Make an exact copy of the lines starting at the top of the listing below and ending at the line that contains "Question: by how", inclusive.

--

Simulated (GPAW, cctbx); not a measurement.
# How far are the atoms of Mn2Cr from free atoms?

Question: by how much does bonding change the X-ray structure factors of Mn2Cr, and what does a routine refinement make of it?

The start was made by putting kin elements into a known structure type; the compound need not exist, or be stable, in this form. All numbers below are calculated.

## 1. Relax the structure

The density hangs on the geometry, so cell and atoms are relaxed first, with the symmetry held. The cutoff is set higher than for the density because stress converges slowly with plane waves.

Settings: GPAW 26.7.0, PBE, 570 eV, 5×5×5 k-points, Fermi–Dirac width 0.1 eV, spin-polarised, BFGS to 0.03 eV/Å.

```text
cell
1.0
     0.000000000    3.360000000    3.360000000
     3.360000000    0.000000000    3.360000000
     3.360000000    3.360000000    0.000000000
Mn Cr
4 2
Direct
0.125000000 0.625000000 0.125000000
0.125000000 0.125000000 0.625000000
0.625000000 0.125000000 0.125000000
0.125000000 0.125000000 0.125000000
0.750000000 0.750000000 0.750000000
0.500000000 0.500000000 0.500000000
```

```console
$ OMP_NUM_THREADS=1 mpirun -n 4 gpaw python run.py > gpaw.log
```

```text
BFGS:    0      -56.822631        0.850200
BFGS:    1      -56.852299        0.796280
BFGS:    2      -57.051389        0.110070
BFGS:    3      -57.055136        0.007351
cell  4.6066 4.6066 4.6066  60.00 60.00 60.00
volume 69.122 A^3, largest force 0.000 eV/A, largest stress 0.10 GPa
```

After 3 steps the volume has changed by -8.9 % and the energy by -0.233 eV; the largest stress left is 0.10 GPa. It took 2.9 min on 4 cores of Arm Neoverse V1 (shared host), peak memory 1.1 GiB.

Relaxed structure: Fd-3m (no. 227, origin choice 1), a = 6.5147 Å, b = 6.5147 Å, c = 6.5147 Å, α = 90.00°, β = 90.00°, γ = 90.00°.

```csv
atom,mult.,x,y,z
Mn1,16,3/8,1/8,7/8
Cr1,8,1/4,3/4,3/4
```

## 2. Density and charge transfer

--

▶ **PROBLEM SOLUTION**:
Simulated (GPAW, cctbx); not a measurement.
# How far are the atoms of Mn2Cr from free atoms?

Question: by how much does bonding change the X-ray structure factors of Mn2Cr, and what does a routine refinement make of it?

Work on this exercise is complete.